Source material:

• • • • • • •

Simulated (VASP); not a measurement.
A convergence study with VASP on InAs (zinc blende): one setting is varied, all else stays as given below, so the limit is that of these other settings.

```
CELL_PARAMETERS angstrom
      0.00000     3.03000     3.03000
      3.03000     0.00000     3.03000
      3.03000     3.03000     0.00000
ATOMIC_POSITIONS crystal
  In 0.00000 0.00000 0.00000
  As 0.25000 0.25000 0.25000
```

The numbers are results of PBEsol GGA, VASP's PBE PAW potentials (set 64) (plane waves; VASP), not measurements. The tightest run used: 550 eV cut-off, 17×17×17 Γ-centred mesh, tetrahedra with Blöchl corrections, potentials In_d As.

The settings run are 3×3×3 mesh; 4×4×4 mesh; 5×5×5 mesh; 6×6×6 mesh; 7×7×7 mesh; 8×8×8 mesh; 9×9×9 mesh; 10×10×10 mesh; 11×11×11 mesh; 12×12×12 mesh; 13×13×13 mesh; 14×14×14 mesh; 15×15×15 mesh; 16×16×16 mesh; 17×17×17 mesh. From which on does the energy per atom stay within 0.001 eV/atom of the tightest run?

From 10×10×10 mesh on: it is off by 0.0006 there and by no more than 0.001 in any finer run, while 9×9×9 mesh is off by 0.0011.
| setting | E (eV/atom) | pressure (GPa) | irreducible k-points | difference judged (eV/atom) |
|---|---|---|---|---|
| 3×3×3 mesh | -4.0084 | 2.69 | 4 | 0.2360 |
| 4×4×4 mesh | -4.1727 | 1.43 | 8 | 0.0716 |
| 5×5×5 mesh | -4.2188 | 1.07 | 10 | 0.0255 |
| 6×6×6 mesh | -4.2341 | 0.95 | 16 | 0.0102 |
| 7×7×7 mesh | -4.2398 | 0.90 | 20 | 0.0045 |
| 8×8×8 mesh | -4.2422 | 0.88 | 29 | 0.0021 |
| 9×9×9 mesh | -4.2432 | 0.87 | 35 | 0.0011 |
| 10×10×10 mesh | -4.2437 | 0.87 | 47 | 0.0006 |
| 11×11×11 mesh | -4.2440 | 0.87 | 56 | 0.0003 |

• • • • • • •

Work item: From the first line of the records through the line with "The numbers are", retype everything word for word, including both ends.

Exercise result:
Simulated (VASP); not a measurement.
A convergence study with VASP on InAs (zinc blende): one setting is varied, all else stays as given below, so the limit is that of these other settings.

```
CELL_PARAMETERS angstrom
      0.00000     3.03000     3.03000
      3.03000     0.00000     3.03000
      3.03000     3.03000     0.00000
ATOMIC_POSITIONS crystal
  In 0.00000 0.00000 0.00000
  As 0.25000 0.25000 0.25000
```

The numbers are results of PBEsol GGA, VASP's PBE PAW potentials (set 64) (plane waves; VASP), not measurements. The tightest run used: 550 eV cut-off, 17×17×17 Γ-centred mesh, tetrahedra with Blöchl corrections, potentials In_d As.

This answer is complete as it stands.